### Entries supplied
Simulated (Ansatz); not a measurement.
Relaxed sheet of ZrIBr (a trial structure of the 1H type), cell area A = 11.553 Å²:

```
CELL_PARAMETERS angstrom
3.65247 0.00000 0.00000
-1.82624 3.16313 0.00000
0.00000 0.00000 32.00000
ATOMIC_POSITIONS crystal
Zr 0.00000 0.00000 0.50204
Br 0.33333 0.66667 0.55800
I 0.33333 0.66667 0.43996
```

### Work item
The reply must repeat all of the records precisely.

### Task response
Simulated (Ansatz); not a measurement.
Relaxed sheet of ZrIBr (a trial structure of the 1H type), cell area A = 11.553 Å²:

```
CELL_PARAMETERS angstrom
3.65247 0.00000 0.00000
-1.82624 3.16313 0.00000
0.00000 0.00000 32.00000
ATOMIC_POSITIONS crystal
Zr 0.00000 0.00000 0.50204
Br 0.33333 0.66667 0.55800
I 0.33333 0.66667 0.43996
```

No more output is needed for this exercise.